**Supplied information:**
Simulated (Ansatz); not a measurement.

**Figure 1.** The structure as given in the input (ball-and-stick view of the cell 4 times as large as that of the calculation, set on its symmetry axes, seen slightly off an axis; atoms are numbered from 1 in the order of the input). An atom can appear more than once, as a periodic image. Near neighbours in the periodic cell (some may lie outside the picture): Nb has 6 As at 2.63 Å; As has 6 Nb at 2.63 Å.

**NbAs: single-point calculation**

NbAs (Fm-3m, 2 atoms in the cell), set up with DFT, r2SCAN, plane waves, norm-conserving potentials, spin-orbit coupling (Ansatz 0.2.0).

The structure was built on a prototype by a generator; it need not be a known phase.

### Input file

**Task item:** Take the entries above and return only the lines from the one with "Nb at 2.63 Å." to the one with "The structure was", both included, unchanged.

**Response:**
**Figure 1.** The structure as given in the input (ball-and-stick view of the cell 4 times as large as that of the calculation, set on its symmetry axes, seen slightly off an axis; atoms are numbered from 1 in the order of the input). An atom can appear more than once, as a periodic image. Near neighbours in the periodic cell (some may lie outside the picture): Nb has 6 As at 2.63 Å; As has 6 Nb at 2.63 Å.

**NbAs: single-point calculation**

NbAs (Fm-3m, 2 atoms in the cell), set up with DFT, r2SCAN, plane waves, norm-conserving potentials, spin-orbit coupling (Ansatz 0.2.0).

The structure was built on a prototype by a generator; it need not be a known phase.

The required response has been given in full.